Content starts
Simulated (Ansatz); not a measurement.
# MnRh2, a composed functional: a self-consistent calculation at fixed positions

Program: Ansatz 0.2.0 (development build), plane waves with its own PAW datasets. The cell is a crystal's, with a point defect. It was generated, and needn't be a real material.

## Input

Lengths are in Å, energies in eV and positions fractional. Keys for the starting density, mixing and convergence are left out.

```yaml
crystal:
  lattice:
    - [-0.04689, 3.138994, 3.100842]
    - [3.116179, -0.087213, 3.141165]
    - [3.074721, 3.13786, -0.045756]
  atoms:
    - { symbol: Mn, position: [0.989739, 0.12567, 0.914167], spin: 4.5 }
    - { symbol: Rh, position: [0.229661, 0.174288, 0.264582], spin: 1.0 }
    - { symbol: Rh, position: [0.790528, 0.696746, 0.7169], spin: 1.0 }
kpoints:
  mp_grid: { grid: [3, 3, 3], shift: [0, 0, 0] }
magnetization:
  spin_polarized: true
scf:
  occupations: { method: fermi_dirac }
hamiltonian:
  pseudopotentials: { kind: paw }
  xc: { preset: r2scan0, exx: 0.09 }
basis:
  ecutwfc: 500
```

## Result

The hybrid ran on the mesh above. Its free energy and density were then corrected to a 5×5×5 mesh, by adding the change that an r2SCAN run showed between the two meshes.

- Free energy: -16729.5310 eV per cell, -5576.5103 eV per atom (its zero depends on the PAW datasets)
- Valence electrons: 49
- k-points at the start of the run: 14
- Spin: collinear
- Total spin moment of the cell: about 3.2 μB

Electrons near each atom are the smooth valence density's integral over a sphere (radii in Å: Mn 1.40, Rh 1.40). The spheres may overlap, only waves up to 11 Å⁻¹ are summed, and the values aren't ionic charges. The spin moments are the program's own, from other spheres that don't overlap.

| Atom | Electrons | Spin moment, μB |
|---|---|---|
Content ends

The lines from the beginning of the records through the line containing "moment, μB |" should be reproduced exactly. Include nothing else.

Simulated (Ansatz); not a measurement.
# MnRh2, a composed functional: a self-consistent calculation at fixed positions

Program: Ansatz 0.2.0 (development build), plane waves with its own PAW datasets. The cell is a crystal's, with a point defect. It was generated, and needn't be a real material.

## Input

Lengths are in Å, energies in eV and positions fractional. Keys for the starting density, mixing and convergence are left out.

```yaml
crystal:
  lattice:
    - [-0.04689, 3.138994, 3.100842]
    - [3.116179, -0.087213, 3.141165]
    - [3.074721, 3.13786, -0.045756]
  atoms:
    - { symbol: Mn, position: [0.989739, 0.12567, 0.914167], spin: 4.5 }
    - { symbol: Rh, position: [0.229661, 0.174288, 0.264582], spin: 1.0 }
    - { symbol: Rh, position: [0.790528, 0.696746, 0.7169], spin: 1.0 }
kpoints:
  mp_grid: { grid: [3, 3, 3], shift: [0, 0, 0] }
magnetization:
  spin_polarized: true
scf:
  occupations: { method: fermi_dirac }
hamiltonian:
  pseudopotentials: { kind: paw }
  xc: { preset: r2scan0, exx: 0.09 }
basis:
  ecutwfc: 500
```

## Result

The hybrid ran on the mesh above. Its free energy and density were then corrected to a 5×5×5 mesh, by adding the change that an r2SCAN run showed between the two meshes.

- Free energy: -16729.5310 eV per cell, -5576.5103 eV per atom (its zero depends on the PAW datasets)
- Valence electrons: 49
- k-points at the start of the run: 14
- Spin: collinear
- Total spin moment of the cell: about 3.2 μB

Electrons near each atom are the smooth valence density's integral over a sphere (radii in Å: Mn 1.40, Rh 1.40). The spheres may overlap, only waves up to 11 Å⁻¹ are summed, and the values aren't ionic charges. The spin moments are the program's own, from other spheres that don't overlap.

| Atom | Electrons | Spin moment, μB |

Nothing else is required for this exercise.